→ **Exercise**
What appears from the first line of the data below through the line containing "Wanted: mesh dependence", both included, should be copied exactly, and nothing else.

→ **Material provided**
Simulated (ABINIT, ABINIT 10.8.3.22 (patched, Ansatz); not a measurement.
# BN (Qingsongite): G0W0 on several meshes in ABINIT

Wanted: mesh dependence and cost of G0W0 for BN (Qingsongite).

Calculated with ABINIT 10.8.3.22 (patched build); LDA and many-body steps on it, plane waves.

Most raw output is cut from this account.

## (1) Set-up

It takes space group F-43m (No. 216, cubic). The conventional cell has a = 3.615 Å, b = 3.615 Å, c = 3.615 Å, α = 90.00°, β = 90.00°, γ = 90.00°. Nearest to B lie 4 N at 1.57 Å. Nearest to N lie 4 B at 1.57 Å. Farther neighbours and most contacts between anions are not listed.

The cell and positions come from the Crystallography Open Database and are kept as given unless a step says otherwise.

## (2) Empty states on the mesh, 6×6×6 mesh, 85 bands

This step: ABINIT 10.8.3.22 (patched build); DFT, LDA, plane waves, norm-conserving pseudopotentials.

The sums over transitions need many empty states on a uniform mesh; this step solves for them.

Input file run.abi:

→ **Exercise result**
Simulated (ABINIT, ABINIT 10.8.3.22 (patched, Ansatz); not a measurement.
# BN (Qingsongite): G0W0 on several meshes in ABINIT

Wanted: mesh dependence and cost of G0W0 for BN (Qingsongite).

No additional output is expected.